### Work request
Would you restate the entries below word for word, starting at the first line and ending with the one that has "In eV from the"?

### Dataset entries
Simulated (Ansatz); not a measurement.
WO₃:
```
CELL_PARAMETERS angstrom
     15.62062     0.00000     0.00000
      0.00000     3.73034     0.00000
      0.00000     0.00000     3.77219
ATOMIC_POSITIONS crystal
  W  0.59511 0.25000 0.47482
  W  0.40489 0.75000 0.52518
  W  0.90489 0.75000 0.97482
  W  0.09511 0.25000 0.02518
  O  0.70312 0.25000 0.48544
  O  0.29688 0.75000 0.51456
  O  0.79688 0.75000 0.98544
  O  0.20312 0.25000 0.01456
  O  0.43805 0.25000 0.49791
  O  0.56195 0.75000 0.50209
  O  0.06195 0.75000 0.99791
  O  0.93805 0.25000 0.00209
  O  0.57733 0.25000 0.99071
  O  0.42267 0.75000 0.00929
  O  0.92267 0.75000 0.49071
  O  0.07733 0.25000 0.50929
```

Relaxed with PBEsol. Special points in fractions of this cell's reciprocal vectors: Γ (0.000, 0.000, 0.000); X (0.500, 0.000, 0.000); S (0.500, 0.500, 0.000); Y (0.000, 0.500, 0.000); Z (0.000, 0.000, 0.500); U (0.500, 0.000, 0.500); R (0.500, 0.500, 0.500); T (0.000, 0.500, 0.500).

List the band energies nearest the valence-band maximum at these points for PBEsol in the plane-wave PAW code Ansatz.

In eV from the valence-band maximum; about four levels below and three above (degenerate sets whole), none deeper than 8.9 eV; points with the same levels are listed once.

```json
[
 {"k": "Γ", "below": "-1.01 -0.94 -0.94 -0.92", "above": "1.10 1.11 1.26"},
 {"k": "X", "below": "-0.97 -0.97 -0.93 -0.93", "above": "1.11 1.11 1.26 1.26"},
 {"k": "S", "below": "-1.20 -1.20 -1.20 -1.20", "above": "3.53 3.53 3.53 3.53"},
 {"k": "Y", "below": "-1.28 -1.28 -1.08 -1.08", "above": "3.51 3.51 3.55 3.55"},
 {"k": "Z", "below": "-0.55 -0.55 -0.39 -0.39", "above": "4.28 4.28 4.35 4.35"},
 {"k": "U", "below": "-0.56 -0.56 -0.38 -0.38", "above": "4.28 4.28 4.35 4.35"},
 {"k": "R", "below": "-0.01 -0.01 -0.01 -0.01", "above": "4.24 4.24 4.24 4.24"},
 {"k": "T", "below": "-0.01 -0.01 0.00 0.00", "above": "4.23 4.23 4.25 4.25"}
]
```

### Task solution
Simulated (Ansatz); not a measurement.
WO₃:
```
CELL_PARAMETERS angstrom
     15.62062     0.00000     0.00000
      0.00000     3.73034     0.00000
      0.00000     0.00000     3.77219
ATOMIC_POSITIONS crystal
  W  0.59511 0.25000 0.47482
  W  0.40489 0.75000 0.52518
  W  0.90489 0.75000 0.97482
  W  0.09511 0.25000 0.02518
  O  0.70312 0.25000 0.48544
  O  0.29688 0.75000 0.51456
  O  0.79688 0.75000 0.98544
  O  0.20312 0.25000 0.01456
  O  0.43805 0.25000 0.49791
  O  0.56195 0.75000 0.50209
  O  0.06195 0.75000 0.99791
  O  0.93805 0.25000 0.00209
  O  0.57733 0.25000 0.99071
  O  0.42267 0.75000 0.00929
  O  0.92267 0.75000 0.49071
  O  0.07733 0.25000 0.50929
```

Relaxed with PBEsol. Special points in fractions of this cell's reciprocal vectors: Γ (0.000, 0.000, 0.000); X (0.500, 0.000, 0.000); S (0.500, 0.500, 0.000); Y (0.000, 0.500, 0.000); Z (0.000, 0.000, 0.500); U (0.500, 0.000, 0.500); R (0.500, 0.500, 0.500); T (0.000, 0.500, 0.500).

List the band energies nearest the valence-band maximum at these points for PBEsol in the plane-wave PAW code Ansatz.

In eV from the valence-band maximum; about four levels below and three above (degenerate sets whole), none deeper than 8.9 eV; points with the same levels are listed once.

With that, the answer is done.